Only an exact copy of the listing below will do.

[[ ENTRIES SHOWN, beginning ]]

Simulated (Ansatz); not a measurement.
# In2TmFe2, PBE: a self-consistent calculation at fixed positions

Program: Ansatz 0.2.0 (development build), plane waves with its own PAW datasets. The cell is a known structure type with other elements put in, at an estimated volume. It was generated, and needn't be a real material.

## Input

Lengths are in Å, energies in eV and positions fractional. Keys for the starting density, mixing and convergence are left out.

[[ ENTRIES SHOWN, end ]]

**SOLUTION**
Simulated (Ansatz); not a measurement.
# In2TmFe2, PBE: a self-consistent calculation at fixed positions

Program: Ansatz 0.2.0 (development build), plane waves with its own PAW datasets. The cell is a known structure type with other elements put in, at an estimated volume. It was generated, and needn't be a real material.

## Input

Lengths are in Å, energies in eV and positions fractional. Keys for the starting density, mixing and convergence are left out.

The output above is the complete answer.